Start at the first line of the material below and retype each line through the one containing "## (1) Starting point", exactly.

++++ SOURCE DATA

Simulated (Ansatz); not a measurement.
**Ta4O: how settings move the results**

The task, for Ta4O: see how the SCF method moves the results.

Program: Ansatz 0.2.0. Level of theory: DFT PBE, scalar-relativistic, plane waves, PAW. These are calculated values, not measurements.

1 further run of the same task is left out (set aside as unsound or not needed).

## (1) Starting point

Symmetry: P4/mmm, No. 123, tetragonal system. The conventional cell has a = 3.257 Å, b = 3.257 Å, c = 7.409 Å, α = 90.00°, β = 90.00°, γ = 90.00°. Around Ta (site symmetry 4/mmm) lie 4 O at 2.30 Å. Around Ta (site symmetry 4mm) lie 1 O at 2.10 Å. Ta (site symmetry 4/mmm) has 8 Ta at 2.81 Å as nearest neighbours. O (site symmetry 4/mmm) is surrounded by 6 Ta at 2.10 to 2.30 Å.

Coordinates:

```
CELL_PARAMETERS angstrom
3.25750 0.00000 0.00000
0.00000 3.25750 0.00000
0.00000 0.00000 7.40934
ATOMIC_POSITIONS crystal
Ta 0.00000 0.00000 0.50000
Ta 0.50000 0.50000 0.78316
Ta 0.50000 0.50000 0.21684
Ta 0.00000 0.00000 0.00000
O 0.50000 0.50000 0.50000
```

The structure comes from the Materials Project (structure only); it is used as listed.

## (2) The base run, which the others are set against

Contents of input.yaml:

++++++++

◆ SOLUTION ◆
Simulated (Ansatz); not a measurement.
**Ta4O: how settings move the results**

The task, for Ta4O: see how the SCF method moves the results.

Program: Ansatz 0.2.0. Level of theory: DFT PBE, scalar-relativistic, plane waves, PAW. These are calculated values, not measurements.

1 further run of the same task is left out (set aside as unsound or not needed).

## (1) Starting point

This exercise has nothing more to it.